--- START ---

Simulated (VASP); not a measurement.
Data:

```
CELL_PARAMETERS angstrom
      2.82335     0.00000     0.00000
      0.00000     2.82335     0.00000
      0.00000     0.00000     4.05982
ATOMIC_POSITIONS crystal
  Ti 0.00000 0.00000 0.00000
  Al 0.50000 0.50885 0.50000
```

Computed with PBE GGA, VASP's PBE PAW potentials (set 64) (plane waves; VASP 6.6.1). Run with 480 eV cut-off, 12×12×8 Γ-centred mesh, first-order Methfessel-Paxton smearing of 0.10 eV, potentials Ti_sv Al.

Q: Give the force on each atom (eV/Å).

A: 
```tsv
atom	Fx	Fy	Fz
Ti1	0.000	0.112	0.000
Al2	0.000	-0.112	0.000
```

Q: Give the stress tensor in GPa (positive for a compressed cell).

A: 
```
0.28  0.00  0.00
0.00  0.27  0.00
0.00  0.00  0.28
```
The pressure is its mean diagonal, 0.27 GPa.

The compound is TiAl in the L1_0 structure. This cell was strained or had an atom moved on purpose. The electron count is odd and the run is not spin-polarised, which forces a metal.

--- END ---

▶ [Assignment]
Word for word, repeat each entry from the listing above.

▶ [Reply]
Simulated (VASP); not a measurement.
Data:

```
CELL_PARAMETERS angstrom
      2.82335     0.00000     0.00000
      0.00000     2.82335     0.00000
      0.00000     0.00000     4.05982
ATOMIC_POSITIONS crystal
  Ti 0.00000 0.00000 0.00000
  Al 0.50000 0.50885 0.50000
```

Computed with PBE GGA, VASP's PBE PAW potentials (set 64) (plane waves; VASP 6.6.1). Run with 480 eV cut-off, 12×12×8 Γ-centred mesh, first-order Methfessel-Paxton smearing of 0.10 eV, potentials Ti_sv Al.

Q: Give the force on each atom (eV/Å).

A: 
```tsv
atom	Fx	Fy	Fz
Ti1	0.000	0.112	0.000
Al2	0.000	-0.112	0.000
```

Q: Give the stress tensor in GPa (positive for a compressed cell).

A: 
```
0.28  0.00  0.00
0.00  0.27  0.00
0.00  0.00  0.28
```
The pressure is its mean diagonal, 0.27 GPa.

The compound is TiAl in the L1_0 structure. This cell was strained or had an atom moved on purpose. The electron count is odd and the run is not spin-polarised, which forces a metal.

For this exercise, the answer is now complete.